**Source material**
'''
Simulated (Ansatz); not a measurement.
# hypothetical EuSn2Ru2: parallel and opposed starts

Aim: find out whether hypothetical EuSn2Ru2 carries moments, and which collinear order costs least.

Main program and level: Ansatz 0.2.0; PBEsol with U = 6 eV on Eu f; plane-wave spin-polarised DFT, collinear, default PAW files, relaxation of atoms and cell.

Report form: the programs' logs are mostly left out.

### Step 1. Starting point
'''

Up to and including the line with "Aim: find out", output every line of the records above exactly, starting from the first; output nothing else.

**Response**
Simulated (Ansatz); not a measurement.
# hypothetical EuSn2Ru2: parallel and opposed starts

Aim: find out whether hypothetical EuSn2Ru2 carries moments, and which collinear order costs least.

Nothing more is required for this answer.